▸ **Data excerpts**:
--- START ---
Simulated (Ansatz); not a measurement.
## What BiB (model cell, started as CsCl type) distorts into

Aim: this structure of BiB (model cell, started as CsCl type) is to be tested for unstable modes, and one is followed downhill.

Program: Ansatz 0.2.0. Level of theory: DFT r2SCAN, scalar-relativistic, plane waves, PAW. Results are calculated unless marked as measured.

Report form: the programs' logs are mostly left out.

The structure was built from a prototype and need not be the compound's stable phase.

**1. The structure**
--- END ---

▸ **Action item**:
Without leaving anything out, retype the material exactly.

▸ **Your solution**:
Simulated (Ansatz); not a measurement.
## What BiB (model cell, started as CsCl type) distorts into

Aim: this structure of BiB (model cell, started as CsCl type) is to be tested for unstable modes, and one is followed downhill.

Program: Ansatz 0.2.0. Level of theory: DFT r2SCAN, scalar-relativistic, plane waves, PAW. Results are calculated unless marked as measured.

Report form: the programs' logs are mostly left out.

The structure was built from a prototype and need not be the compound's stable phase.

**1. The structure**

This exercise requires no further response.